# ASSIGNMENT:
Repeat every record exactly as written.

____ SUPPLIED DATA

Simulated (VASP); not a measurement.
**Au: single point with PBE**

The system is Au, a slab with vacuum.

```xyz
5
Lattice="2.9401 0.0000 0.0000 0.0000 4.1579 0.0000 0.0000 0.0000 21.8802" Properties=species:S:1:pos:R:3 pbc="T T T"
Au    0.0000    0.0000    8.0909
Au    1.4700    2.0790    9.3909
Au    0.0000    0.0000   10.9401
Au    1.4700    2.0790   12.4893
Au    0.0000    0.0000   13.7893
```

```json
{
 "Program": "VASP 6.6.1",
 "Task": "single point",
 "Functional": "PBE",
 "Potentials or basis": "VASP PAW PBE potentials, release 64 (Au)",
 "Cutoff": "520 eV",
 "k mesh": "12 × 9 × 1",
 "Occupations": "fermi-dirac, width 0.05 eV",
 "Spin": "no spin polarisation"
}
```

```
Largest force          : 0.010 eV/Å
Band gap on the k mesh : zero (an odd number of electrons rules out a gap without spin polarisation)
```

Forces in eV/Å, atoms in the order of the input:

________

# EXERCISE OUTPUT:
Simulated (VASP); not a measurement.
**Au: single point with PBE**

The system is Au, a slab with vacuum.

```xyz
5
Lattice="2.9401 0.0000 0.0000 0.0000 4.1579 0.0000 0.0000 0.0000 21.8802" Properties=species:S:1:pos:R:3 pbc="T T T"
Au    0.0000    0.0000    8.0909
Au    1.4700    2.0790    9.3909
Au    0.0000    0.0000   10.9401
Au    1.4700    2.0790   12.4893
Au    0.0000    0.0000   13.7893
```

```json
{
 "Program": "VASP 6.6.1",
 "Task": "single point",
 "Functional": "PBE",
 "Potentials or basis": "VASP PAW PBE potentials, release 64 (Au)",
 "Cutoff": "520 eV",
 "k mesh": "12 × 9 × 1",
 "Occupations": "fermi-dirac, width 0.05 eV",
 "Spin": "no spin polarisation"
}
```

```
Largest force          : 0.010 eV/Å
Band gap on the k mesh : zero (an odd number of electrons rules out a gap without spin polarisation)
```

Forces in eV/Å, atoms in the order of the input:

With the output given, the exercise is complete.